■ Assignment:
Starting at the top of the data and ending with the line that holds "(span 3.6 Å)'**", transcribe each line exactly; include both ends.

■ Information provided:
*****
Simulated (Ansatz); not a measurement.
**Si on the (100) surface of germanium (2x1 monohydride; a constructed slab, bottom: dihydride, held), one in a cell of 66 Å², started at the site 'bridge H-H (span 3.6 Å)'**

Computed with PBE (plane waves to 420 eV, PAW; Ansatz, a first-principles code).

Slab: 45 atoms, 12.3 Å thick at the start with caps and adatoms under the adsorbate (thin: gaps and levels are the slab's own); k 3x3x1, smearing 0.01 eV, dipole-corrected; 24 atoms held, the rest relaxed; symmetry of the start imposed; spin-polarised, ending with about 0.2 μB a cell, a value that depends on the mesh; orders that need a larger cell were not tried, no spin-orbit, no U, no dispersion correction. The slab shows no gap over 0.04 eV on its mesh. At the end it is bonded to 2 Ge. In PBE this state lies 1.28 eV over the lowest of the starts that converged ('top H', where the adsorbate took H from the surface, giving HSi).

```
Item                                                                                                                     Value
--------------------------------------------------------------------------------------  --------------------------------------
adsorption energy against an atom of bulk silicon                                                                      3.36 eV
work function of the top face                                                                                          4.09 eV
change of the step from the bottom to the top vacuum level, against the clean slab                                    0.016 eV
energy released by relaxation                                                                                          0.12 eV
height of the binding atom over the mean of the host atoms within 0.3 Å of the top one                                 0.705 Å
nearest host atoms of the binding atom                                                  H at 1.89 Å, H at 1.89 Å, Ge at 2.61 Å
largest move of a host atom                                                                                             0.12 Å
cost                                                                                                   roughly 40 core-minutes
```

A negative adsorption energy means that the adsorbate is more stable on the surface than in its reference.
*****

■ Exercise output:
Simulated (Ansatz); not a measurement.
**Si on the (100) surface of germanium (2x1 monohydride; a constructed slab, bottom: dihydride, held), one in a cell of 66 Å², started at the site 'bridge H-H (span 3.6 Å)'**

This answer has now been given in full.